++++++++

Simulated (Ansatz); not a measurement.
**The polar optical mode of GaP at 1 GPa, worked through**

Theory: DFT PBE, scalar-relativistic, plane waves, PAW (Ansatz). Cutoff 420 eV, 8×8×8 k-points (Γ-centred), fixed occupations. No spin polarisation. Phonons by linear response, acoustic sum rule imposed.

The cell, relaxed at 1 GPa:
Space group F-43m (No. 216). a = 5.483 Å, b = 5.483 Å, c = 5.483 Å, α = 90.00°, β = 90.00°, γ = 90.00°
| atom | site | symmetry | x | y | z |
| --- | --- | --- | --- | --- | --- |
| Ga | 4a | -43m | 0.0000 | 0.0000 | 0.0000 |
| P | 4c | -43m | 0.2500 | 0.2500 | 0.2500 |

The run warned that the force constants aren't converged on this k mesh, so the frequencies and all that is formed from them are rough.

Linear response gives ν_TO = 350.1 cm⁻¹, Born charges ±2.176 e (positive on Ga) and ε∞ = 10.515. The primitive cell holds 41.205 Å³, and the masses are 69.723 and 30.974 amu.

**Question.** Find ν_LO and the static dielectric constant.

++++++++

### ASSIGNED TASK
Starting at the line that contains "symmetry | x | y | z |" and stopping after the line that contains "The run warned", write out every line exactly as it appears above, and no other line.

### TASK ANSWER
| atom | site | symmetry | x | y | z |
| --- | --- | --- | --- | --- | --- |
| Ga | 4a | -43m | 0.0000 | 0.0000 | 0.0000 |
| P | 4c | -43m | 0.2500 | 0.2500 | 0.2500 |

The run warned that the force constants aren't converged on this k mesh, so the frequencies and all that is formed from them are rough.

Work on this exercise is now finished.